* [Data listing]
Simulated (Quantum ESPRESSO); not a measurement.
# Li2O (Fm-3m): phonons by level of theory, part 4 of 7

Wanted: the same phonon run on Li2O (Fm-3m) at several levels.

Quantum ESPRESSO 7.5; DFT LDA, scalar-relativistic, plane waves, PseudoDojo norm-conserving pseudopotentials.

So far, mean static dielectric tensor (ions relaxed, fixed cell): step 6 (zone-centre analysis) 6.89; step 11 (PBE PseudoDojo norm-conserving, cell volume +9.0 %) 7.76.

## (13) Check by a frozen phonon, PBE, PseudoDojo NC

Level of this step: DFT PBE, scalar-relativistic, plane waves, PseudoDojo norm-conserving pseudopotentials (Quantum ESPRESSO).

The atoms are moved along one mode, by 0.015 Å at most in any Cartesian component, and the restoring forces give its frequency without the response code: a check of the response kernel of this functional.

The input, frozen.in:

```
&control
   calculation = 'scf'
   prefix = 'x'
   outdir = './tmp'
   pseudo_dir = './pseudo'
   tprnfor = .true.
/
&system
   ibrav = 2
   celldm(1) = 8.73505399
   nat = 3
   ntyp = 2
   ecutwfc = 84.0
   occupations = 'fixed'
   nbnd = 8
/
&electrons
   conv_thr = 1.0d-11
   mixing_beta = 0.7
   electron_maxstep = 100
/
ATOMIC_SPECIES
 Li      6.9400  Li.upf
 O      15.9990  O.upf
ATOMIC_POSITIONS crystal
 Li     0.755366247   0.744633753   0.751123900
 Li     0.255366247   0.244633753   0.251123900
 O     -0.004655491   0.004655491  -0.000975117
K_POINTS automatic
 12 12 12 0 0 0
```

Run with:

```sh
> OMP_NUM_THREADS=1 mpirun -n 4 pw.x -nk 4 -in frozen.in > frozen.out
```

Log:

* [Requirement] Lines from the start of the entries through the one containing "Quantum ESPRESSO 7.5;" are to be set down again exactly, both ends included.

* [Problem solution]
Simulated (Quantum ESPRESSO); not a measurement.
# Li2O (Fm-3m): phonons by level of theory, part 4 of 7

Wanted: the same phonon run on Li2O (Fm-3m) at several levels.

Quantum ESPRESSO 7.5; DFT LDA, scalar-relativistic, plane waves, PseudoDojo norm-conserving pseudopotentials.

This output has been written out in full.